>>>>

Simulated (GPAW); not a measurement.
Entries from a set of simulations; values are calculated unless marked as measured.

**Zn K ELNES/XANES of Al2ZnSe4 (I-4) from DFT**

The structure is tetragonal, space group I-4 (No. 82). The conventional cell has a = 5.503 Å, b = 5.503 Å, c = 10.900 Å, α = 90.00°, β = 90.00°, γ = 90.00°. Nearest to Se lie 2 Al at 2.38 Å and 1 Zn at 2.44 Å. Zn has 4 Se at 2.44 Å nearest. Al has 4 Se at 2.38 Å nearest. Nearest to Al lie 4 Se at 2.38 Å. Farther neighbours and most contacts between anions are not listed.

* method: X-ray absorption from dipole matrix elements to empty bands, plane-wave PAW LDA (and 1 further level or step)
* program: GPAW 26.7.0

<<<<

Brief:
Output each entry exactly as written, leaving none out.

Response area:
Simulated (GPAW); not a measurement.
Entries from a set of simulations; values are calculated unless marked as measured.

**Zn K ELNES/XANES of Al2ZnSe4 (I-4) from DFT**

The structure is tetragonal, space group I-4 (No. 82). The conventional cell has a = 5.503 Å, b = 5.503 Å, c = 10.900 Å, α = 90.00°, β = 90.00°, γ = 90.00°. Nearest to Se lie 2 Al at 2.38 Å and 1 Zn at 2.44 Å. Zn has 4 Se at 2.44 Å nearest. Al has 4 Se at 2.38 Å nearest. Nearest to Al lie 4 Se at 2.38 Å. Farther neighbours and most contacts between anions are not listed.

* method: X-ray absorption from dipole matrix elements to empty bands, plane-wave PAW LDA (and 1 further level or step)
* program: GPAW 26.7.0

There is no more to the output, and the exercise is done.